Dataset extract →
· · ·

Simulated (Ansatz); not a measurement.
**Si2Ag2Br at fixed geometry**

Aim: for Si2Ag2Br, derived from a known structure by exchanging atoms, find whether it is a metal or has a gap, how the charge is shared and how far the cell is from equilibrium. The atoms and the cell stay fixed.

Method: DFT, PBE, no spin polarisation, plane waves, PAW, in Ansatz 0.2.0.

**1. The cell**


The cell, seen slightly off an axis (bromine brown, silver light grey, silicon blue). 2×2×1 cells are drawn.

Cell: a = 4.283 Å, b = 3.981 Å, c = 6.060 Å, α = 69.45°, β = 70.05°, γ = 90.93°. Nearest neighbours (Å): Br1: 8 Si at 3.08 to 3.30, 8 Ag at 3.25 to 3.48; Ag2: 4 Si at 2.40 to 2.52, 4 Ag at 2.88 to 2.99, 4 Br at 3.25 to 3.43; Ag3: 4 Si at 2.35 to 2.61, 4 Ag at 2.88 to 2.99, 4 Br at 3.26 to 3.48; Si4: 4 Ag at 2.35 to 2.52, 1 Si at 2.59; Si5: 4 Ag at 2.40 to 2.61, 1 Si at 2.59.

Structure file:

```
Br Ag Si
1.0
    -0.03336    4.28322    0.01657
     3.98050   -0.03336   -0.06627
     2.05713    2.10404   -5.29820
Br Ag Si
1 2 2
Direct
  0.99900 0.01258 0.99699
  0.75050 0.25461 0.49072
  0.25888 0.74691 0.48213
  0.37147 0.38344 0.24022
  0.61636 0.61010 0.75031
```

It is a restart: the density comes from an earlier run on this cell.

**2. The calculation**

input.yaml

· · ·

Task item → Copy each line of the listing verbatim.

Your solution →
Simulated (Ansatz); not a measurement.
**Si2Ag2Br at fixed geometry**

Aim: for Si2Ag2Br, derived from a known structure by exchanging atoms, find whether it is a metal or has a gap, how the charge is shared and how far the cell is from equilibrium. The atoms and the cell stay fixed.

Method: DFT, PBE, no spin polarisation, plane waves, PAW, in Ansatz 0.2.0.

**1. The cell**


The cell, seen slightly off an axis (bromine brown, silver light grey, silicon blue). 2×2×1 cells are drawn.

Cell: a = 4.283 Å, b = 3.981 Å, c = 6.060 Å, α = 69.45°, β = 70.05°, γ = 90.93°. Nearest neighbours (Å): Br1: 8 Si at 3.08 to 3.30, 8 Ag at 3.25 to 3.48; Ag2: 4 Si at 2.40 to 2.52, 4 Ag at 2.88 to 2.99, 4 Br at 3.25 to 3.43; Ag3: 4 Si at 2.35 to 2.61, 4 Ag at 2.88 to 2.99, 4 Br at 3.26 to 3.48; Si4: 4 Ag at 2.35 to 2.52, 1 Si at 2.59; Si5: 4 Ag at 2.40 to 2.61, 1 Si at 2.59.

Structure file:

```
Br Ag Si
1.0
    -0.03336    4.28322    0.01657
     3.98050   -0.03336   -0.06627
     2.05713    2.10404   -5.29820
Br Ag Si
1 2 2
Direct
  0.99900 0.01258 0.99699
  0.75050 0.25461 0.49072
  0.25888 0.74691 0.48213
  0.37147 0.38344 0.24022
  0.61636 0.61010 0.75031
```

It is a restart: the density comes from an earlier run on this cell.

**2. The calculation**

input.yaml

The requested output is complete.